§ Dataset extract
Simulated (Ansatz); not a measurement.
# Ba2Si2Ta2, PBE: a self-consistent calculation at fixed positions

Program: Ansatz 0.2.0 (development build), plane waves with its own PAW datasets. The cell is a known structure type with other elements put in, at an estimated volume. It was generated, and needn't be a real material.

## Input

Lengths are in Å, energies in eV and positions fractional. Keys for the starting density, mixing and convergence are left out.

§ Work request
Word for word, transcribe each record.

§ Exercise result
Simulated (Ansatz); not a measurement.
# Ba2Si2Ta2, PBE: a self-consistent calculation at fixed positions

Program: Ansatz 0.2.0 (development build), plane waves with its own PAW datasets. The cell is a known structure type with other elements put in, at an estimated volume. It was generated, and needn't be a real material.

## Input

Lengths are in Å, energies in eV and positions fractional. Keys for the starting density, mixing and convergence are left out.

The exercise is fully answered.